^^^^
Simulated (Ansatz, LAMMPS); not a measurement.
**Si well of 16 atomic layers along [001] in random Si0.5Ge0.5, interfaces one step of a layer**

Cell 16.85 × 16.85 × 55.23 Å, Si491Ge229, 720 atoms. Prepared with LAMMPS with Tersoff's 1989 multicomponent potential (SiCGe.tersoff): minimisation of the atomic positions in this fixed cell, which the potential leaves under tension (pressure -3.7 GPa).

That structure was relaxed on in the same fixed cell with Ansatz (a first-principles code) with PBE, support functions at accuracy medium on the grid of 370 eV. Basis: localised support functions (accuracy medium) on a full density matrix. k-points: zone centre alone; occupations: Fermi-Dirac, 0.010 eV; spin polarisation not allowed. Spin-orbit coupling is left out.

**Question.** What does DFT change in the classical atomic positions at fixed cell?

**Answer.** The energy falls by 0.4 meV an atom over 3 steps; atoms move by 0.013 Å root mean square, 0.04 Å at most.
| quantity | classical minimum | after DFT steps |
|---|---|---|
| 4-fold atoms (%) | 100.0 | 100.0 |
^^^^

**Work request**
The reply should hold only the lines from the beginning of the listing above through the line with "of a layer**", each one written exactly as it appears.

**Problem solution**
Simulated (Ansatz, LAMMPS); not a measurement.
**Si well of 16 atomic layers along [001] in random Si0.5Ge0.5, interfaces one step of a layer**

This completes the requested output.